*** Begin section ***

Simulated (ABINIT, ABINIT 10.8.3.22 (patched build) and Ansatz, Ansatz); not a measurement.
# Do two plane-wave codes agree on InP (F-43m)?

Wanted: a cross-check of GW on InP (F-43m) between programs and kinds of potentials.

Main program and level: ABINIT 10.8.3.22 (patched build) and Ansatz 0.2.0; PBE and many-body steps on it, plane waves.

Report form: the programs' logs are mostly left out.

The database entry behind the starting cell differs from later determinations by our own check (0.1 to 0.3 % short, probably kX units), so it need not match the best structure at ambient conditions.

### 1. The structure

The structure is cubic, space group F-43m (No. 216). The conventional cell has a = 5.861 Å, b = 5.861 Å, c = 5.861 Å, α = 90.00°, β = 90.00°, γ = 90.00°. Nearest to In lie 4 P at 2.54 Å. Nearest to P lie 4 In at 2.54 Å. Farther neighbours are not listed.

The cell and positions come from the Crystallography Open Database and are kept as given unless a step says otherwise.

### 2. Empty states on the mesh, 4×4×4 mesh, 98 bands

*** End section ***

Above are some records; copy exactly the lines from the one with "### 1. The structure" through the one with "The cell and", both included, and no others.

Worked solution ▸
### 1. The structure

The structure is cubic, space group F-43m (No. 216). The conventional cell has a = 5.861 Å, b = 5.861 Å, c = 5.861 Å, α = 90.00°, β = 90.00°, γ = 90.00°. Nearest to In lie 4 P at 2.54 Å. Nearest to P lie 4 In at 2.54 Å. Farther neighbours are not listed.

The cell and positions come from the Crystallography Open Database and are kept as given unless a step says otherwise.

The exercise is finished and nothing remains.